■ Extracted entries:
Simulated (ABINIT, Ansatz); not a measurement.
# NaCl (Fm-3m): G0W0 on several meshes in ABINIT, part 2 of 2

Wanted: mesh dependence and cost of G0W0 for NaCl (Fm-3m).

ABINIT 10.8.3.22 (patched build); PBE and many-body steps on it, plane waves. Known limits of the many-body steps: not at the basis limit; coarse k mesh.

■ Work request: Write down all the entries again without a single difference.

■ Answer space:
Simulated (ABINIT, Ansatz); not a measurement.
# NaCl (Fm-3m): G0W0 on several meshes in ABINIT, part 2 of 2

Wanted: mesh dependence and cost of G0W0 for NaCl (Fm-3m).

ABINIT 10.8.3.22 (patched build); PBE and many-body steps on it, plane waves. Known limits of the many-body steps: not at the basis limit; coarse k mesh.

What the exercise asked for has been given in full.